● **WORK ORDER**
Please restate the data word for word, in full.

● **EXCERPTED RECORDS**
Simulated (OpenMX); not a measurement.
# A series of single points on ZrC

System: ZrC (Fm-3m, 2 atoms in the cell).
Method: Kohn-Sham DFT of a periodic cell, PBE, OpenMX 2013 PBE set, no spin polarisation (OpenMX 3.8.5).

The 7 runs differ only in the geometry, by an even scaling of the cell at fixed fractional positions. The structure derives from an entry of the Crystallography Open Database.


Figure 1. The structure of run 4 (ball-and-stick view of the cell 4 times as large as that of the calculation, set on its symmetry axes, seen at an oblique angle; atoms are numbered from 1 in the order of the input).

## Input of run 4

● **RESULT**
Simulated (OpenMX); not a measurement.
# A series of single points on ZrC

System: ZrC (Fm-3m, 2 atoms in the cell).
Method: Kohn-Sham DFT of a periodic cell, PBE, OpenMX 2013 PBE set, no spin polarisation (OpenMX 3.8.5).

The 7 runs differ only in the geometry, by an even scaling of the cell at fixed fractional positions. The structure derives from an entry of the Crystallography Open Database.


Figure 1. The structure of run 4 (ball-and-stick view of the cell 4 times as large as that of the calculation, set on its symmetry axes, seen at an oblique angle; atoms are numbered from 1 in the order of the input).

## Input of run 4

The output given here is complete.